[TASK ITEM] Take down each entry exactly as written.

-- DATASET EXTRACT follows --

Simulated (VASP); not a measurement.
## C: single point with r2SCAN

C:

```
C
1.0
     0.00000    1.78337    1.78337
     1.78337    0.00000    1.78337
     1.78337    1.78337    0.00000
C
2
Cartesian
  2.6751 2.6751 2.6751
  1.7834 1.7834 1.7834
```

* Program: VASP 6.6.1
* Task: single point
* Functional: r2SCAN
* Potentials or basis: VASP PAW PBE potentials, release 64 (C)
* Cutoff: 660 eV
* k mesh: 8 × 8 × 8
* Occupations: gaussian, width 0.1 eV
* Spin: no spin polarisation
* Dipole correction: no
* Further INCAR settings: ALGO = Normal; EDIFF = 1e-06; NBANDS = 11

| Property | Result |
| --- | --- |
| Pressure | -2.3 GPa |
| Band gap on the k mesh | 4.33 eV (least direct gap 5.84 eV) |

-- DATASET EXTRACT concluded --

[TASK ANSWER]
Simulated (VASP); not a measurement.
## C: single point with r2SCAN

C:

```
C
1.0
     0.00000    1.78337    1.78337
     1.78337    0.00000    1.78337
     1.78337    1.78337    0.00000
C
2
Cartesian
  2.6751 2.6751 2.6751
  1.7834 1.7834 1.7834
```

* Program: VASP 6.6.1
* Task: single point
* Functional: r2SCAN
* Potentials or basis: VASP PAW PBE potentials, release 64 (C)
* Cutoff: 660 eV
* k mesh: 8 × 8 × 8
* Occupations: gaussian, width 0.1 eV
* Spin: no spin polarisation
* Dipole correction: no
* Further INCAR settings: ALGO = Normal; EDIFF = 1e-06; NBANDS = 11

| Property | Result |
| --- | --- |
| Pressure | -2.3 GPa |
| Band gap on the k mesh | 4.33 eV (least direct gap 5.84 eV) |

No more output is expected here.